INFORMATION PROVIDED

******

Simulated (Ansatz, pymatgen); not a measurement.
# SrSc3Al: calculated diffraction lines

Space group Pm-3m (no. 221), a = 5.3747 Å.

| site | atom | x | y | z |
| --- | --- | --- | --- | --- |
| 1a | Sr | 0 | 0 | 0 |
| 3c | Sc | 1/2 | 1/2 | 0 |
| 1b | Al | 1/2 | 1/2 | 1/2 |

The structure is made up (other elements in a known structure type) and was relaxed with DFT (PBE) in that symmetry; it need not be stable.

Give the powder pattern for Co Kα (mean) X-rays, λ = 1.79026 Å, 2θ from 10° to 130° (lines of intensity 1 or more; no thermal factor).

******

EXERCISE
All lines above are to be transcribed exactly.

WRITTEN SOLUTION
Simulated (Ansatz, pymatgen); not a measurement.
# SrSc3Al: calculated diffraction lines

Space group Pm-3m (no. 221), a = 5.3747 Å.

| site | atom | x | y | z |
| --- | --- | --- | --- | --- |
| 1a | Sr | 0 | 0 | 0 |
| 3c | Sc | 1/2 | 1/2 | 0 |
| 1b | Al | 1/2 | 1/2 | 1/2 |

The structure is made up (other elements in a known structure type) and was relaxed with DFT (PBE) in that symmetry; it need not be stable.

Give the powder pattern for Co Kα (mean) X-rays, λ = 1.79026 Å, 2θ from 10° to 130° (lines of intensity 1 or more; no thermal factor).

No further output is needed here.